- Available data
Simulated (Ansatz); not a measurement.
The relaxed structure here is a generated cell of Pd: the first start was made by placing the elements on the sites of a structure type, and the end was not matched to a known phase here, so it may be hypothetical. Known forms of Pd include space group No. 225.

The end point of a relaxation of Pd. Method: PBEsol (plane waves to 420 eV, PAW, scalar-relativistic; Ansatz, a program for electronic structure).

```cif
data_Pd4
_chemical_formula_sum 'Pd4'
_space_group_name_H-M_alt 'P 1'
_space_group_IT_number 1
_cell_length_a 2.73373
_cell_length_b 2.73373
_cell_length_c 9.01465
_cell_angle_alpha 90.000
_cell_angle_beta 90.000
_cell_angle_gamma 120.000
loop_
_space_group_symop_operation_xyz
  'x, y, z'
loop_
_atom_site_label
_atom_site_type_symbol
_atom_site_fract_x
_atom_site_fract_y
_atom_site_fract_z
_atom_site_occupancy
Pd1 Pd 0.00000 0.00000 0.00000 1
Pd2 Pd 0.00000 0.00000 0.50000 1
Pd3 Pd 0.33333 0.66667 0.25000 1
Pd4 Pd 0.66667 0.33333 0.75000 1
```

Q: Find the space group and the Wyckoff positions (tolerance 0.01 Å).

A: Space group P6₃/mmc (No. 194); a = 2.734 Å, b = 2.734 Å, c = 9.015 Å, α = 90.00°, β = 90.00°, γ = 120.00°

- Requirement
Each of the records is to be written out again exactly.

- Answer section
Simulated (Ansatz); not a measurement.
The relaxed structure here is a generated cell of Pd: the first start was made by placing the elements on the sites of a structure type, and the end was not matched to a known phase here, so it may be hypothetical. Known forms of Pd include space group No. 225.

The end point of a relaxation of Pd. Method: PBEsol (plane waves to 420 eV, PAW, scalar-relativistic; Ansatz, a program for electronic structure).

```cif
data_Pd4
_chemical_formula_sum 'Pd4'
_space_group_name_H-M_alt 'P 1'
_space_group_IT_number 1
_cell_length_a 2.73373
_cell_length_b 2.73373
_cell_length_c 9.01465
_cell_angle_alpha 90.000
_cell_angle_beta 90.000
_cell_angle_gamma 120.000
loop_
_space_group_symop_operation_xyz
  'x, y, z'
loop_
_atom_site_label
_atom_site_type_symbol
_atom_site_fract_x
_atom_site_fract_y
_atom_site_fract_z
_atom_site_occupancy
Pd1 Pd 0.00000 0.00000 0.00000 1
Pd2 Pd 0.00000 0.00000 0.50000 1
Pd3 Pd 0.33333 0.66667 0.25000 1
Pd4 Pd 0.66667 0.33333 0.75000 1
```

Q: Find the space group and the Wyckoff positions (tolerance 0.01 Å).

A: Space group P6₃/mmc (No. 194); a = 2.734 Å, b = 2.734 Å, c = 9.015 Å, α = 90.00°, β = 90.00°, γ = 120.00°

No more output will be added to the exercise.